Task item: Repeat the records in full, exactly.

Start of Excerpted records
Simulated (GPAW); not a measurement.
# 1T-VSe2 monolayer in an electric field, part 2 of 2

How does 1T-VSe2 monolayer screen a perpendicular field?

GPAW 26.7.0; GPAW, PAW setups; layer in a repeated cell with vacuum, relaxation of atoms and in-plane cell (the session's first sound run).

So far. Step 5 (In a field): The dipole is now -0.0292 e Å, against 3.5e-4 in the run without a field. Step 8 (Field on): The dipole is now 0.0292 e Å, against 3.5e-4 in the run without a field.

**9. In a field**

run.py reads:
End of Excerpted records

Written response:
Simulated (GPAW); not a measurement.
# 1T-VSe2 monolayer in an electric field, part 2 of 2

How does 1T-VSe2 monolayer screen a perpendicular field?

GPAW 26.7.0; GPAW, PAW setups; layer in a repeated cell with vacuum, relaxation of atoms and in-plane cell (the session's first sound run).

So far. Step 5 (In a field): The dipole is now -0.0292 e Å, against 3.5e-4 in the run without a field. Step 8 (Field on): The dipole is now 0.0292 e Å, against 3.5e-4 in the run without a field.

**9. In a field**

run.py reads:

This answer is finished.